» **Requirement**
The expected answer is every line of the material, reproduced exactly.

● ● ●
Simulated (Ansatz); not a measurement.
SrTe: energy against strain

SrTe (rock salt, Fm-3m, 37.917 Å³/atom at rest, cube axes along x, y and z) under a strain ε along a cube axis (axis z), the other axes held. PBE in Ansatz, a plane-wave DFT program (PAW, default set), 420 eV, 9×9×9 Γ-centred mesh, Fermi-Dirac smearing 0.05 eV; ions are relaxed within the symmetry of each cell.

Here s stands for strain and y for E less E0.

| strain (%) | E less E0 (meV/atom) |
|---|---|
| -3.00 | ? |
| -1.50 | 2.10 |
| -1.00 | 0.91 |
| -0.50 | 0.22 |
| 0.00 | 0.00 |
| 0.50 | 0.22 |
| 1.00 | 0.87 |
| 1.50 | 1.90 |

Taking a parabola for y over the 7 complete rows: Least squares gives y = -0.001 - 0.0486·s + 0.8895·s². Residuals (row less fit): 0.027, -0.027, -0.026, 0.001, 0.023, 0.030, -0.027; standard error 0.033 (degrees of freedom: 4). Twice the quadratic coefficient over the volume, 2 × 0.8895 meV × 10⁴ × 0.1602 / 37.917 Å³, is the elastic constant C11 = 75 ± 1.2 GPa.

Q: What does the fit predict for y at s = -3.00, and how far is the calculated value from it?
● ● ●

» **Response area**
Simulated (Ansatz); not a measurement.
SrTe: energy against strain

SrTe (rock salt, Fm-3m, 37.917 Å³/atom at rest, cube axes along x, y and z) under a strain ε along a cube axis (axis z), the other axes held. PBE in Ansatz, a plane-wave DFT program (PAW, default set), 420 eV, 9×9×9 Γ-centred mesh, Fermi-Dirac smearing 0.05 eV; ions are relaxed within the symmetry of each cell.

Here s stands for strain and y for E less E0.

| strain (%) | E less E0 (meV/atom) |
|---|---|
| -3.00 | ? |
| -1.50 | 2.10 |
| -1.00 | 0.91 |
| -0.50 | 0.22 |
| 0.00 | 0.00 |
| 0.50 | 0.22 |
| 1.00 | 0.87 |
| 1.50 | 1.90 |

Taking a parabola for y over the 7 complete rows: Least squares gives y = -0.001 - 0.0486·s + 0.8895·s². Residuals (row less fit): 0.027, -0.027, -0.026, 0.001, 0.023, 0.030, -0.027; standard error 0.033 (degrees of freedom: 4). Twice the quadratic coefficient over the volume, 2 × 0.8895 meV × 10⁴ × 0.1602 / 37.917 Å³, is the elastic constant C11 = 75 ± 1.2 GPa.

Q: What does the fit predict for y at s = -3.00, and how far is the calculated value from it?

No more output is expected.